= REQUIRED ACTION =
Reproduce the entries shown below only from the line with "This cell was" down to the line with "The (001) plane of SnS2", keeping both end lines and copying each one exactly.

(RECORDED DATA)

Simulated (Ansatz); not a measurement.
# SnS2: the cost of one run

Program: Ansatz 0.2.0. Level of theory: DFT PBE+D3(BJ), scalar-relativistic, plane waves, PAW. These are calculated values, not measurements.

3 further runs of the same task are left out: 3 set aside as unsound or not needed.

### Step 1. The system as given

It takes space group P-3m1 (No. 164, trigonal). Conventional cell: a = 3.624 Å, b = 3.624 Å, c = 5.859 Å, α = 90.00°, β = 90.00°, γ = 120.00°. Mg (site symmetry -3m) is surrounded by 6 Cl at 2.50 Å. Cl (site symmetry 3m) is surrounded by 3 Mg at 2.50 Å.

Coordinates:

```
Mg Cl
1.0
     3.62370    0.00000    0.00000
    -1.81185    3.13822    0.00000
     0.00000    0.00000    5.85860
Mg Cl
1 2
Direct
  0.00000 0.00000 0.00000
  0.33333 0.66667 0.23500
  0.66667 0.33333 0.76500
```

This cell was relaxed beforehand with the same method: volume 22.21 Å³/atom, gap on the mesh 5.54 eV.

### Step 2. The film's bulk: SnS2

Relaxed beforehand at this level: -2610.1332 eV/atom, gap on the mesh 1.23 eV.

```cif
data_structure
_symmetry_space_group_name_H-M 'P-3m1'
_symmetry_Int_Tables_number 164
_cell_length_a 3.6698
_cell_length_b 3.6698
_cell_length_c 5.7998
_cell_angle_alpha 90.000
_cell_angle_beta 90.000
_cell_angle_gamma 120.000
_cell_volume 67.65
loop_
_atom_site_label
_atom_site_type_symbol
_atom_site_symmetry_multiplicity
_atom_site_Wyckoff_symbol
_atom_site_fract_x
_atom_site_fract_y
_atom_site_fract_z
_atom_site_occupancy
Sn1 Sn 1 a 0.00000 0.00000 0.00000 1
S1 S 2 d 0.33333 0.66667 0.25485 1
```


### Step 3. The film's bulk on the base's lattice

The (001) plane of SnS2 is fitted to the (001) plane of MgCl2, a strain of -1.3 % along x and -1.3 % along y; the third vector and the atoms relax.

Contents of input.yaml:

(End RECORDED DATA)

= RESPONSE BOX =
This cell was relaxed beforehand with the same method: volume 22.21 Å³/atom, gap on the mesh 5.54 eV.

### Step 2. The film's bulk: SnS2

Relaxed beforehand at this level: -2610.1332 eV/atom, gap on the mesh 1.23 eV.

```cif
data_structure
_symmetry_space_group_name_H-M 'P-3m1'
_symmetry_Int_Tables_number 164
_cell_length_a 3.6698
_cell_length_b 3.6698
_cell_length_c 5.7998
_cell_angle_alpha 90.000
_cell_angle_beta 90.000
_cell_angle_gamma 120.000
_cell_volume 67.65
loop_
_atom_site_label
_atom_site_type_symbol
_atom_site_symmetry_multiplicity
_atom_site_Wyckoff_symbol
_atom_site_fract_x
_atom_site_fract_y
_atom_site_fract_z
_atom_site_occupancy
Sn1 Sn 1 a 0.00000 0.00000 0.00000 1
S1 S 2 d 0.33333 0.66667 0.25485 1
```


### Step 3. The film's bulk on the base's lattice

The (001) plane of SnS2 is fitted to the (001) plane of MgCl2, a strain of -1.3 % along x and -1.3 % along y; the third vector and the atoms relax.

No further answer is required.